#### [Extracted data]
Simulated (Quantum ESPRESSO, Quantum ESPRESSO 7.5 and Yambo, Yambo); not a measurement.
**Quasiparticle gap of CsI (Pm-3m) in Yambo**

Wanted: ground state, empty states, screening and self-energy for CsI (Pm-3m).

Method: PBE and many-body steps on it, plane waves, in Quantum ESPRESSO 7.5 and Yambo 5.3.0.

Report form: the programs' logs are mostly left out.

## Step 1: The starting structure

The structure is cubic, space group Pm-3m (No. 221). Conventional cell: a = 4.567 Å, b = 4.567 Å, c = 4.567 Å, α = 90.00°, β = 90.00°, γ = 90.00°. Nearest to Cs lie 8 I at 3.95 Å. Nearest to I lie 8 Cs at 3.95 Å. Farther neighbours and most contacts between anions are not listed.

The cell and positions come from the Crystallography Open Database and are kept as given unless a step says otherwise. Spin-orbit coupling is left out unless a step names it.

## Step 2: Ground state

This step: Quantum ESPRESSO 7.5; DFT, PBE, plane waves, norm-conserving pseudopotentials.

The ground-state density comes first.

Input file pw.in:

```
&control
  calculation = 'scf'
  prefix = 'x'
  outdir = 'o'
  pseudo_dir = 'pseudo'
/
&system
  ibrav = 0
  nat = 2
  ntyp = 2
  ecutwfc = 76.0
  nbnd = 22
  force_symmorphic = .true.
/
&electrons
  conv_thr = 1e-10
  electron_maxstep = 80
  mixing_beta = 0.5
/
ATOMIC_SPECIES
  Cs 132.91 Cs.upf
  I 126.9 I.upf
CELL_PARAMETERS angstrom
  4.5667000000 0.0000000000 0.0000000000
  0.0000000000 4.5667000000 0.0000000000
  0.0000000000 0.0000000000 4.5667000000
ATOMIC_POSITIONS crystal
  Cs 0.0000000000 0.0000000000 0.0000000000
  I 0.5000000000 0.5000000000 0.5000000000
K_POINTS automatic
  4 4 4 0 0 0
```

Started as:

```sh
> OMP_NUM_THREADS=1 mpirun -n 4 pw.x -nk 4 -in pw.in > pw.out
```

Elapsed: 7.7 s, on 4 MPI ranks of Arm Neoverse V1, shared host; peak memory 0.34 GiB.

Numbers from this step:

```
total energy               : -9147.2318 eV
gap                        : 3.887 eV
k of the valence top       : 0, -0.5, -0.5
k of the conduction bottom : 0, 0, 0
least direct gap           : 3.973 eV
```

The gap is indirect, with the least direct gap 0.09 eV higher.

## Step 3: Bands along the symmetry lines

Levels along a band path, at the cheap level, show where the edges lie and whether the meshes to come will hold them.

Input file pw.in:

#### [Required action]
Since only part of the listing is wanted, copy exactly the lines from the one holding "Numbers from this" to the one holding "Levels along a", both included.

#### [Result]
Numbers from this step:

```
total energy               : -9147.2318 eV
gap                        : 3.887 eV
k of the valence top       : 0, -0.5, -0.5
k of the conduction bottom : 0, 0, 0
least direct gap           : 3.973 eV
```

The gap is indirect, with the least direct gap 0.09 eV higher.

## Step 3: Bands along the symmetry lines

Levels along a band path, at the cheap level, show where the edges lie and whether the meshes to come will hold them.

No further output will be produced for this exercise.